Would you quote the material below from its first line through the line containing "The saved state", exactly and with both ends included?

»»
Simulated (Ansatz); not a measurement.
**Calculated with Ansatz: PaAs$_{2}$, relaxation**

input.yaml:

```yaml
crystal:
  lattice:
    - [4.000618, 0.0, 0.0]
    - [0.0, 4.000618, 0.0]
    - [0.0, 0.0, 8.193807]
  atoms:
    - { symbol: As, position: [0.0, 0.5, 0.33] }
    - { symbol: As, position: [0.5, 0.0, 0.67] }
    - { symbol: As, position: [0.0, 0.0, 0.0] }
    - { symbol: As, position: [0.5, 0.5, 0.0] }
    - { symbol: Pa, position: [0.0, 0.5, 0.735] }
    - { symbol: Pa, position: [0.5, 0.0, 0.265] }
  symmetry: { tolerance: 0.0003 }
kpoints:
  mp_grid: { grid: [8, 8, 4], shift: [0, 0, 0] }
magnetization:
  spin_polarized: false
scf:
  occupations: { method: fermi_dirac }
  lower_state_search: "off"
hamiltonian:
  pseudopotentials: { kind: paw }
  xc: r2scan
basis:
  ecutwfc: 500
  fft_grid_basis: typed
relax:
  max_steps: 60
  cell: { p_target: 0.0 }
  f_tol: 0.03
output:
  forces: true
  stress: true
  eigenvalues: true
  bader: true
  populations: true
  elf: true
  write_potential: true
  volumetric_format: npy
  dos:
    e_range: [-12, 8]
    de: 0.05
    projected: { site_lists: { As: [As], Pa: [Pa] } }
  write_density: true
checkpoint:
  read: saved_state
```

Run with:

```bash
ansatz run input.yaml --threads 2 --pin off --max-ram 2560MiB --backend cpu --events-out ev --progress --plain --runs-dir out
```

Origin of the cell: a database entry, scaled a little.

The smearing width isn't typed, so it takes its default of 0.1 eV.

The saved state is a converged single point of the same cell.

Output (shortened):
««

■ **Reply**
Simulated (Ansatz); not a measurement.
**Calculated with Ansatz: PaAs$_{2}$, relaxation**

input.yaml:

```yaml
crystal:
  lattice:
    - [4.000618, 0.0, 0.0]
    - [0.0, 4.000618, 0.0]
    - [0.0, 0.0, 8.193807]
  atoms:
    - { symbol: As, position: [0.0, 0.5, 0.33] }
    - { symbol: As, position: [0.5, 0.0, 0.67] }
    - { symbol: As, position: [0.0, 0.0, 0.0] }
    - { symbol: As, position: [0.5, 0.5, 0.0] }
    - { symbol: Pa, position: [0.0, 0.5, 0.735] }
    - { symbol: Pa, position: [0.5, 0.0, 0.265] }
  symmetry: { tolerance: 0.0003 }
kpoints:
  mp_grid: { grid: [8, 8, 4], shift: [0, 0, 0] }
magnetization:
  spin_polarized: false
scf:
  occupations: { method: fermi_dirac }
  lower_state_search: "off"
hamiltonian:
  pseudopotentials: { kind: paw }
  xc: r2scan
basis:
  ecutwfc: 500
  fft_grid_basis: typed
relax:
  max_steps: 60
  cell: { p_target: 0.0 }
  f_tol: 0.03
output:
  forces: true
  stress: true
  eigenvalues: true
  bader: true
  populations: true
  elf: true
  write_potential: true
  volumetric_format: npy
  dos:
    e_range: [-12, 8]
    de: 0.05
    projected: { site_lists: { As: [As], Pa: [Pa] } }
  write_density: true
checkpoint:
  read: saved_state
```

Run with:

```bash
ansatz run input.yaml --threads 2 --pin off --max-ram 2560MiB --backend cpu --events-out ev --progress --plain --runs-dir out
```

Origin of the cell: a database entry, scaled a little.

The smearing width isn't typed, so it takes its default of 0.1 eV.

The saved state is a converged single point of the same cell.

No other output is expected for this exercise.